GIVEN DATA below:
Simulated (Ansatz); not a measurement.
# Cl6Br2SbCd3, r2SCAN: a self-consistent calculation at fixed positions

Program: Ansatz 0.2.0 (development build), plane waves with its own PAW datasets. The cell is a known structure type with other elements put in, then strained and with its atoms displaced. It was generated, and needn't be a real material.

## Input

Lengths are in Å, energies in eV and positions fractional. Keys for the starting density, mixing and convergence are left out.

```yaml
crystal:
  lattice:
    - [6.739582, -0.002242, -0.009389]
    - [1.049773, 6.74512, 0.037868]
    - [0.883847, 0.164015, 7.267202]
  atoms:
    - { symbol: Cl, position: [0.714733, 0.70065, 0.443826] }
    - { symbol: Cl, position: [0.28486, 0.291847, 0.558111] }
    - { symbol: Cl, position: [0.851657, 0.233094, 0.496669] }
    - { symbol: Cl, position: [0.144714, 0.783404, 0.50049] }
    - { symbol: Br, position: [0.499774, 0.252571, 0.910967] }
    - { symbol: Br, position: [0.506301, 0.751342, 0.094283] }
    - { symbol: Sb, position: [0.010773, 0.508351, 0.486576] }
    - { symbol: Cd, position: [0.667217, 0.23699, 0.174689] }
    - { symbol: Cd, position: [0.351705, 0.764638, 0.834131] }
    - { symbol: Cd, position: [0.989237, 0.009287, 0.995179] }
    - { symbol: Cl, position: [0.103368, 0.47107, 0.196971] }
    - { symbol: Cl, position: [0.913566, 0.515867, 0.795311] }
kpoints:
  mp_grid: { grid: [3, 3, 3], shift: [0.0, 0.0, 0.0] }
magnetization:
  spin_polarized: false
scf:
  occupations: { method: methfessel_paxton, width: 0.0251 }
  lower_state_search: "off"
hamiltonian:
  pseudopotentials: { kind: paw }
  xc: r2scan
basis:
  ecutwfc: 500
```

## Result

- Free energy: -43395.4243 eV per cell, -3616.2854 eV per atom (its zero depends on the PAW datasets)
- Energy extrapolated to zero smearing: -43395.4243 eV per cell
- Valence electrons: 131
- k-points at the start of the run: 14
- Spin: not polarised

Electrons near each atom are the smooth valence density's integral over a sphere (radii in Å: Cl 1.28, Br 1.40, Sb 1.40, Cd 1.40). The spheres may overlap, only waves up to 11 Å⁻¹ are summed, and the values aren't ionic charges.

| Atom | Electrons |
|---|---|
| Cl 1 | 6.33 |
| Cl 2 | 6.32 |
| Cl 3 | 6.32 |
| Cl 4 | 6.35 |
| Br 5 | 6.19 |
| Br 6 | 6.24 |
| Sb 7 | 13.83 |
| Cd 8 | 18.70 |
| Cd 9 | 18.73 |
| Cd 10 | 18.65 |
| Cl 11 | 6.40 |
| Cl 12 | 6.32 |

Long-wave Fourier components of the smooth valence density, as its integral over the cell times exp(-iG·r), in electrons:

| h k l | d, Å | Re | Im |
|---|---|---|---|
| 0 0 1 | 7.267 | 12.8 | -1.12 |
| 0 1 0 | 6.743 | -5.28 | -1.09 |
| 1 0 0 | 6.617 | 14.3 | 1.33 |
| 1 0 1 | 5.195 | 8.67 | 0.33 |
End of GIVEN DATA.

> BRIEF:
From the first line of the records above to the line that contains "# Cl6Br2SbCd3, r2SCAN: a", quote each line exactly.

> EXERCISE RESPONSE:
Simulated (Ansatz); not a measurement.
# Cl6Br2SbCd3, r2SCAN: a self-consistent calculation at fixed positions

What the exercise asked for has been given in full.